..............................

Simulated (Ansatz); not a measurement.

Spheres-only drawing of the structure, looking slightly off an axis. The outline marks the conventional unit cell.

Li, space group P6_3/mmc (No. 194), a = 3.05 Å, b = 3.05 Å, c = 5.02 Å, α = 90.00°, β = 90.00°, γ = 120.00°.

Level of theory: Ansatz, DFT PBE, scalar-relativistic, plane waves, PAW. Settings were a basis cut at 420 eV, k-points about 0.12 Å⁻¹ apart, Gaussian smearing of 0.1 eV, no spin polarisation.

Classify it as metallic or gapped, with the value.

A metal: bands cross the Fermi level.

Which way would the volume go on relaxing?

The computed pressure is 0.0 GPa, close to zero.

..............................

§ ACTION ITEM:
Word for word, repeat every line of the data.

§ RESPONSE BOX:
Simulated (Ansatz); not a measurement.

Spheres-only drawing of the structure, looking slightly off an axis. The outline marks the conventional unit cell.

Li, space group P6_3/mmc (No. 194), a = 3.05 Å, b = 3.05 Å, c = 5.02 Å, α = 90.00°, β = 90.00°, γ = 120.00°.

Level of theory: Ansatz, DFT PBE, scalar-relativistic, plane waves, PAW. Settings were a basis cut at 420 eV, k-points about 0.12 Å⁻¹ apart, Gaussian smearing of 0.1 eV, no spin polarisation.

Classify it as metallic or gapped, with the value.

A metal: bands cross the Fermi level.

Which way would the volume go on relaxing?

The computed pressure is 0.0 GPa, close to zero.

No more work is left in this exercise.